SUPPLIED MATERIAL →
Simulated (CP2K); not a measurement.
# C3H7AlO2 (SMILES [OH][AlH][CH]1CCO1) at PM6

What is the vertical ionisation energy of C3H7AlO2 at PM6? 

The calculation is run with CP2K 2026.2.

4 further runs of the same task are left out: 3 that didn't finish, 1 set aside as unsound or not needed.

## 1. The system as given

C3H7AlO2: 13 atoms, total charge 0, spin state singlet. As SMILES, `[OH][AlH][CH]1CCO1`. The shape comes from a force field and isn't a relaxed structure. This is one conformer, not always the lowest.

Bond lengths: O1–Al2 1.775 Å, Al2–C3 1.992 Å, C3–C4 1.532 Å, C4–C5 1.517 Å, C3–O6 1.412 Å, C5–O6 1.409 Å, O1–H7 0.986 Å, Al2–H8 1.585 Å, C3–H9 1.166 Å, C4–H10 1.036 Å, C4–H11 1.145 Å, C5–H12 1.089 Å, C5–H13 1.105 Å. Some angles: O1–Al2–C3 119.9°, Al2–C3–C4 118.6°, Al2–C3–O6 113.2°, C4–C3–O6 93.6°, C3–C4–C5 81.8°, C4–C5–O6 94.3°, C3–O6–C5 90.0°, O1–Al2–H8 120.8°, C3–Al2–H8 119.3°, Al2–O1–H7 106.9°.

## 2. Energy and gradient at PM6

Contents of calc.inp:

ACTION ITEM → In the listing above, find the line containing "4 further runs" and the line containing "## 2. Energy and gradient at PM6". Output them and every line between, exactly, and nothing else.

SOLUTION →
4 further runs of the same task are left out: 3 that didn't finish, 1 set aside as unsound or not needed.

## 1. The system as given

C3H7AlO2: 13 atoms, total charge 0, spin state singlet. As SMILES, `[OH][AlH][CH]1CCO1`. The shape comes from a force field and isn't a relaxed structure. This is one conformer, not always the lowest.

Bond lengths: O1–Al2 1.775 Å, Al2–C3 1.992 Å, C3–C4 1.532 Å, C4–C5 1.517 Å, C3–O6 1.412 Å, C5–O6 1.409 Å, O1–H7 0.986 Å, Al2–H8 1.585 Å, C3–H9 1.166 Å, C4–H10 1.036 Å, C4–H11 1.145 Å, C5–H12 1.089 Å, C5–H13 1.105 Å. Some angles: O1–Al2–C3 119.9°, Al2–C3–C4 118.6°, Al2–C3–O6 113.2°, C4–C3–O6 93.6°, C3–C4–C5 81.8°, C4–C5–O6 94.3°, C3–O6–C5 90.0°, O1–Al2–H8 120.8°, C3–Al2–H8 119.3°, Al2–O1–H7 106.9°.

## 2. Energy and gradient at PM6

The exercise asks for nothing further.